→ **Work item**
Please quote the material exactly, every line of it.

→ **Supplied data**
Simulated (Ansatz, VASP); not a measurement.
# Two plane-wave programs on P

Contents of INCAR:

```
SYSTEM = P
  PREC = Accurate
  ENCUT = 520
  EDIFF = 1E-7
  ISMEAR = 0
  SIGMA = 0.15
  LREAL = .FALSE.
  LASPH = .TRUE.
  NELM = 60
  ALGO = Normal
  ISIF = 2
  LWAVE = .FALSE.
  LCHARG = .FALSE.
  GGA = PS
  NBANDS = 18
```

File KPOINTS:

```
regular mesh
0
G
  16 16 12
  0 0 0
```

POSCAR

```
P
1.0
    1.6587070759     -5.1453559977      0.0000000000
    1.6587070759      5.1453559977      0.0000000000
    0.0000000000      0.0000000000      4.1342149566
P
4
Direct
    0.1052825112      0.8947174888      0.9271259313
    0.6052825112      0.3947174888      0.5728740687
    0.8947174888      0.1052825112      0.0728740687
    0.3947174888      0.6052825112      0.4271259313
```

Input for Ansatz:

→ **Task answer**
Simulated (Ansatz, VASP); not a measurement.
# Two plane-wave programs on P

Contents of INCAR:

```
SYSTEM = P
  PREC = Accurate
  ENCUT = 520
  EDIFF = 1E-7
  ISMEAR = 0
  SIGMA = 0.15
  LREAL = .FALSE.
  LASPH = .TRUE.
  NELM = 60
  ALGO = Normal
  ISIF = 2
  LWAVE = .FALSE.
  LCHARG = .FALSE.
  GGA = PS
  NBANDS = 18
```

File KPOINTS:

```
regular mesh
0
G
  16 16 12
  0 0 0
```

POSCAR

```
P
1.0
    1.6587070759     -5.1453559977      0.0000000000
    1.6587070759      5.1453559977      0.0000000000
    0.0000000000      0.0000000000      4.1342149566
P
4
Direct
    0.1052825112      0.8947174888      0.9271259313
    0.6052825112      0.3947174888      0.5728740687
    0.8947174888      0.1052825112      0.0728740687
    0.3947174888      0.6052825112      0.4271259313
```

Input for Ansatz:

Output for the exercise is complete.